▶ _Information_:
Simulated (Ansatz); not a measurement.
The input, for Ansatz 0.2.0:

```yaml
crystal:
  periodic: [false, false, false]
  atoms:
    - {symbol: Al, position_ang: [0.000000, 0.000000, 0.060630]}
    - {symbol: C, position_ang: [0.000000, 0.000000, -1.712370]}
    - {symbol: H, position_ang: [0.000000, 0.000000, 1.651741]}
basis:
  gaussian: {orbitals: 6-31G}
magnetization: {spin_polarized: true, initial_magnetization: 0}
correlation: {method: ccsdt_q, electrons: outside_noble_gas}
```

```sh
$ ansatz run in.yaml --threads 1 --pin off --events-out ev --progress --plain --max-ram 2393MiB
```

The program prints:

▶ _Requirement_: The whole of the data above must be given again, unaltered and complete.

▶ _Written answer_:
Simulated (Ansatz); not a measurement.
The input, for Ansatz 0.2.0:

```yaml
crystal:
  periodic: [false, false, false]
  atoms:
    - {symbol: Al, position_ang: [0.000000, 0.000000, 0.060630]}
    - {symbol: C, position_ang: [0.000000, 0.000000, -1.712370]}
    - {symbol: H, position_ang: [0.000000, 0.000000, 1.651741]}
basis:
  gaussian: {orbitals: 6-31G}
magnetization: {spin_polarized: true, initial_magnetization: 0}
correlation: {method: ccsdt_q, electrons: outside_noble_gas}
```

```sh
$ ansatz run in.yaml --threads 1 --pin off --events-out ev --progress --plain --max-ram 2393MiB
```

The program prints:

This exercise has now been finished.